ASSIGNED TASK: The records sit below this line. Repeat all of them exactly.

PROVIDED RECORDS:
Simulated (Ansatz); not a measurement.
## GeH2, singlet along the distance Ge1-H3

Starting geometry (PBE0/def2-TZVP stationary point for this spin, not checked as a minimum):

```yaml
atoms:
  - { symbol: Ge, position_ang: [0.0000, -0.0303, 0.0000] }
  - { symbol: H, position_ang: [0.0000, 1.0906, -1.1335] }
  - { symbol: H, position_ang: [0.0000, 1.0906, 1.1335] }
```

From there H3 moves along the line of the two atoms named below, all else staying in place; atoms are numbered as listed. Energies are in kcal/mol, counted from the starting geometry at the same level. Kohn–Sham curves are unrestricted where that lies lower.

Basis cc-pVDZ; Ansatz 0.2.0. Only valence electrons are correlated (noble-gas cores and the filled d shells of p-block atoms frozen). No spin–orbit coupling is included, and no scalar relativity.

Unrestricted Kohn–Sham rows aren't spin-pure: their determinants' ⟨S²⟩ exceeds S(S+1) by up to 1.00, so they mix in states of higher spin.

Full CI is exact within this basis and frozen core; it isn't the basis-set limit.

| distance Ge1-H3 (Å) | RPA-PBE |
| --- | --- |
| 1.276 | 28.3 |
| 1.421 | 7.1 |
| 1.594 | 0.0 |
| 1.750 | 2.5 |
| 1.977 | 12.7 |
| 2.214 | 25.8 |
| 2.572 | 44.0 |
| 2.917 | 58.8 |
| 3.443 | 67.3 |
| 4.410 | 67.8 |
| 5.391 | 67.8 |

SOLUTION:
Simulated (Ansatz); not a measurement.
## GeH2, singlet along the distance Ge1-H3

Starting geometry (PBE0/def2-TZVP stationary point for this spin, not checked as a minimum):

```yaml
atoms:
  - { symbol: Ge, position_ang: [0.0000, -0.0303, 0.0000] }
  - { symbol: H, position_ang: [0.0000, 1.0906, -1.1335] }
  - { symbol: H, position_ang: [0.0000, 1.0906, 1.1335] }
```

From there H3 moves along the line of the two atoms named below, all else staying in place; atoms are numbered as listed. Energies are in kcal/mol, counted from the starting geometry at the same level. Kohn–Sham curves are unrestricted where that lies lower.

Basis cc-pVDZ; Ansatz 0.2.0. Only valence electrons are correlated (noble-gas cores and the filled d shells of p-block atoms frozen). No spin–orbit coupling is included, and no scalar relativity.

Unrestricted Kohn–Sham rows aren't spin-pure: their determinants' ⟨S²⟩ exceeds S(S+1) by up to 1.00, so they mix in states of higher spin.

Full CI is exact within this basis and frozen core; it isn't the basis-set limit.

| distance Ge1-H3 (Å) | RPA-PBE |
| --- | --- |
| 1.276 | 28.3 |
| 1.421 | 7.1 |
| 1.594 | 0.0 |
| 1.750 | 2.5 |
| 1.977 | 12.7 |
| 2.214 | 25.8 |
| 2.572 | 44.0 |
| 2.917 | 58.8 |
| 3.443 | 67.3 |
| 4.410 | 67.8 |
| 5.391 | 67.8 |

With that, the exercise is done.